The lines to repeat are those below from the one containing "It takes space" down to the one containing "This step: GPAW", both included; reproduce them exactly and nothing else.

+++

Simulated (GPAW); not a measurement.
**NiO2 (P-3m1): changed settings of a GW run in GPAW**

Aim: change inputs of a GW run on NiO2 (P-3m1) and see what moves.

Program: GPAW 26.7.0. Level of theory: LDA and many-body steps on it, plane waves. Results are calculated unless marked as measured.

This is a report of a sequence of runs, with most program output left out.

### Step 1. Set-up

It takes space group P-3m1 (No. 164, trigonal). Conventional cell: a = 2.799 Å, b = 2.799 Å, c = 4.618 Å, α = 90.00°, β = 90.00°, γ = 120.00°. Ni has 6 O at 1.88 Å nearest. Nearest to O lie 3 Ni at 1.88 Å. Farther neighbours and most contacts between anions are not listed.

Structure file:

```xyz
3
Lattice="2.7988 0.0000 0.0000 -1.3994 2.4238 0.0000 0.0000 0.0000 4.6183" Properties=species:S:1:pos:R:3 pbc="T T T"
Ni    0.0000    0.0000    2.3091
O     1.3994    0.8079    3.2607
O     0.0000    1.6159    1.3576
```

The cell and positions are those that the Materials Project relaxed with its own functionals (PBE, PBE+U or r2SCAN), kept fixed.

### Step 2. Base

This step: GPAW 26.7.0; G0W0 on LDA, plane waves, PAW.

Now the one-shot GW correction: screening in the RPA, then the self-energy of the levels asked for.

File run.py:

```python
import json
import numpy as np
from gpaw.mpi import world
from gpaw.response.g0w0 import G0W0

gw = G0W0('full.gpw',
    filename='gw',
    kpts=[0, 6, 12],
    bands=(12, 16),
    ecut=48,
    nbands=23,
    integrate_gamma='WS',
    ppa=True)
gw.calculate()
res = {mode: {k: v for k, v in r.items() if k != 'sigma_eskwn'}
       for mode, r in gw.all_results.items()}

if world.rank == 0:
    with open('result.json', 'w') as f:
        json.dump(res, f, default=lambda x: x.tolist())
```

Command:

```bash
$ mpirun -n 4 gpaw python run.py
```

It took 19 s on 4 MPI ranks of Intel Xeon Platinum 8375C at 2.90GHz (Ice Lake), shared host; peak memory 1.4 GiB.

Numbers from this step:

+++

# Answer space
It takes space group P-3m1 (No. 164, trigonal). Conventional cell: a = 2.799 Å, b = 2.799 Å, c = 4.618 Å, α = 90.00°, β = 90.00°, γ = 120.00°. Ni has 6 O at 1.88 Å nearest. Nearest to O lie 3 Ni at 1.88 Å. Farther neighbours and most contacts between anions are not listed.

Structure file:

```xyz
3
Lattice="2.7988 0.0000 0.0000 -1.3994 2.4238 0.0000 0.0000 0.0000 4.6183" Properties=species:S:1:pos:R:3 pbc="T T T"
Ni    0.0000    0.0000    2.3091
O     1.3994    0.8079    3.2607
O     0.0000    1.6159    1.3576
```

The cell and positions are those that the Materials Project relaxed with its own functionals (PBE, PBE+U or r2SCAN), kept fixed.

### Step 2. Base

This step: GPAW 26.7.0; G0W0 on LDA, plane waves, PAW.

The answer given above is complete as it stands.